### REQUIRED ACTION:
Print the full listing below exactly, keeping every character as it stands.

*** Opening STORED DATA ***
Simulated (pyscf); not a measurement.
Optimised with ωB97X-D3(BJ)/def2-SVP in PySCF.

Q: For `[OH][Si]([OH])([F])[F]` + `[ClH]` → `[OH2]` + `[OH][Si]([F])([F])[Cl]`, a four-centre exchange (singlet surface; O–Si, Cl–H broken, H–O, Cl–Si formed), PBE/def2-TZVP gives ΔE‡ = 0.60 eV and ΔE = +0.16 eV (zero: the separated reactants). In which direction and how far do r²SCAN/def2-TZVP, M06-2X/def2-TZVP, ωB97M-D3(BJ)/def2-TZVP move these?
*** Closing STORED DATA ***

### ANSWER SPACE:
Simulated (pyscf); not a measurement.
Optimised with ωB97X-D3(BJ)/def2-SVP in PySCF.

Q: For `[OH][Si]([OH])([F])[F]` + `[ClH]` → `[OH2]` + `[OH][Si]([F])([F])[Cl]`, a four-centre exchange (singlet surface; O–Si, Cl–H broken, H–O, Cl–Si formed), PBE/def2-TZVP gives ΔE‡ = 0.60 eV and ΔE = +0.16 eV (zero: the separated reactants). In which direction and how far do r²SCAN/def2-TZVP, M06-2X/def2-TZVP, ωB97M-D3(BJ)/def2-TZVP move these?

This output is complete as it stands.